• **Action item**
Can you reproduce the data beneath, keeping every line exact?

***

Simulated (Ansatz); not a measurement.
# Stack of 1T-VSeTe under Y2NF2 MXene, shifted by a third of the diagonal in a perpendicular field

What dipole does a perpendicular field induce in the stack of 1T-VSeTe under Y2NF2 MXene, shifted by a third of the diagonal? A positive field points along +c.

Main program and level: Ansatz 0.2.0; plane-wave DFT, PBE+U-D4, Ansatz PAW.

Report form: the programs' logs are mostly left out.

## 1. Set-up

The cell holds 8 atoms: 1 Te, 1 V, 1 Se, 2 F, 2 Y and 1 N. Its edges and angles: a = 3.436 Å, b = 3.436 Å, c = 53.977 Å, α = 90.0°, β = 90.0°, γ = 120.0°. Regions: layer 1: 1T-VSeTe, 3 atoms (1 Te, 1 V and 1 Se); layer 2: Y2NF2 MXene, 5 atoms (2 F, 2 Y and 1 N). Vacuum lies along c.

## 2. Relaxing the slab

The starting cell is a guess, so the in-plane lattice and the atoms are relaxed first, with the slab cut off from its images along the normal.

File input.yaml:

***

• **Reply**
Simulated (Ansatz); not a measurement.
# Stack of 1T-VSeTe under Y2NF2 MXene, shifted by a third of the diagonal in a perpendicular field

What dipole does a perpendicular field induce in the stack of 1T-VSeTe under Y2NF2 MXene, shifted by a third of the diagonal? A positive field points along +c.

Main program and level: Ansatz 0.2.0; plane-wave DFT, PBE+U-D4, Ansatz PAW.

Report form: the programs' logs are mostly left out.

## 1. Set-up

The cell holds 8 atoms: 1 Te, 1 V, 1 Se, 2 F, 2 Y and 1 N. Its edges and angles: a = 3.436 Å, b = 3.436 Å, c = 53.977 Å, α = 90.0°, β = 90.0°, γ = 120.0°. Regions: layer 1: 1T-VSeTe, 3 atoms (1 Te, 1 V and 1 Se); layer 2: Y2NF2 MXene, 5 atoms (2 F, 2 Y and 1 N). Vacuum lies along c.

## 2. Relaxing the slab

The starting cell is a guess, so the in-plane lattice and the atoms are relaxed first, with the slab cut off from its images along the normal.

File input.yaml:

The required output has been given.